**Work request:** Range to reproduce from the entries below: the line with "4 | 17.34 | -0.01 |", the line with "4 | 2.577 | 23.9 | 0.00 |", and every line in between. Give them exactly and give nothing else.

**Data records:**
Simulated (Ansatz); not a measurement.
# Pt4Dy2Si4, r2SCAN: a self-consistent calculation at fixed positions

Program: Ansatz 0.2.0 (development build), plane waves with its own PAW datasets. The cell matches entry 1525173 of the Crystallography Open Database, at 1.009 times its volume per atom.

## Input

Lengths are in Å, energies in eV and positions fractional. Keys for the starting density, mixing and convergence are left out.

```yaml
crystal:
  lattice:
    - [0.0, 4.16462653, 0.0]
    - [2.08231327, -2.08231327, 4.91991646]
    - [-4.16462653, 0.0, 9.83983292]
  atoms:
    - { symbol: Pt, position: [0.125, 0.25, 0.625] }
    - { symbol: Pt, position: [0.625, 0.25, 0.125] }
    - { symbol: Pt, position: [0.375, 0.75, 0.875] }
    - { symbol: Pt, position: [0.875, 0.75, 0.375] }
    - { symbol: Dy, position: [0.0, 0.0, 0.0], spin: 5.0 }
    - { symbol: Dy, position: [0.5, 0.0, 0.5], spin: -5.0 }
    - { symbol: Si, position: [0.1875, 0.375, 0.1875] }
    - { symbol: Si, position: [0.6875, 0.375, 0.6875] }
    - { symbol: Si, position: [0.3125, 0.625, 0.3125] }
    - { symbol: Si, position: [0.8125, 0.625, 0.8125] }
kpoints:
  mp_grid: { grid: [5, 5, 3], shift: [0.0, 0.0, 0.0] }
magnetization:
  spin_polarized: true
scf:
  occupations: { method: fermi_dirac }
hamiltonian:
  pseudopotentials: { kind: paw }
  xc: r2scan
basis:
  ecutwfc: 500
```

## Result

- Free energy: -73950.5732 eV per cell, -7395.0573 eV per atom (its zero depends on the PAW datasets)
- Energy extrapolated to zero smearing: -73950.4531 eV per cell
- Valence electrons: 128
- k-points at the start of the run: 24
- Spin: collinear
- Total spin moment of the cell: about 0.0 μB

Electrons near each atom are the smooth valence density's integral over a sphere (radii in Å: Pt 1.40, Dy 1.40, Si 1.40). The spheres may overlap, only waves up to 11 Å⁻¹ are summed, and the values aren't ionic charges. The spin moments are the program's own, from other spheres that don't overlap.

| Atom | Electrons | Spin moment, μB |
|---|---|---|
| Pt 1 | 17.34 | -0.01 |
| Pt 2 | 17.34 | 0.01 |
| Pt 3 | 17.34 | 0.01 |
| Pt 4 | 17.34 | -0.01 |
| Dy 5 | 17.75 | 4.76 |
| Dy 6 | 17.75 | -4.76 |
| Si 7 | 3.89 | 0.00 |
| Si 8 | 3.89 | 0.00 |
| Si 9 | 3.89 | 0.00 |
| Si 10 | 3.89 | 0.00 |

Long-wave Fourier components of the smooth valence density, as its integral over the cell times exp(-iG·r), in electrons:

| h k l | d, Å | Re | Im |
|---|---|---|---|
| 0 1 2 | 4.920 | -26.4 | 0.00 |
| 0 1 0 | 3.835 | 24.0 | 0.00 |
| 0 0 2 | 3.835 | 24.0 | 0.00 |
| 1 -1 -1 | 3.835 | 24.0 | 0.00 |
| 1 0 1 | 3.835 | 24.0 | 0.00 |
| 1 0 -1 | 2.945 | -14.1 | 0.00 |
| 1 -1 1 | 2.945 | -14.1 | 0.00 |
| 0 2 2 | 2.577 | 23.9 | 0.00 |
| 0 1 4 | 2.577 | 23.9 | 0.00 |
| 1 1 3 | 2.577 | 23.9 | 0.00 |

**Solution:**
| Pt 4 | 17.34 | -0.01 |
| Dy 5 | 17.75 | 4.76 |
| Dy 6 | 17.75 | -4.76 |
| Si 7 | 3.89 | 0.00 |
| Si 8 | 3.89 | 0.00 |
| Si 9 | 3.89 | 0.00 |
| Si 10 | 3.89 | 0.00 |

Long-wave Fourier components of the smooth valence density, as its integral over the cell times exp(-iG·r), in electrons:

| h k l | d, Å | Re | Im |
|---|---|---|---|
| 0 1 2 | 4.920 | -26.4 | 0.00 |
| 0 1 0 | 3.835 | 24.0 | 0.00 |
| 0 0 2 | 3.835 | 24.0 | 0.00 |
| 1 -1 -1 | 3.835 | 24.0 | 0.00 |
| 1 0 1 | 3.835 | 24.0 | 0.00 |
| 1 0 -1 | 2.945 | -14.1 | 0.00 |
| 1 -1 1 | 2.945 | -14.1 | 0.00 |
| 0 2 2 | 2.577 | 23.9 | 0.00 |
| 0 1 4 | 2.577 | 23.9 | 0.00 |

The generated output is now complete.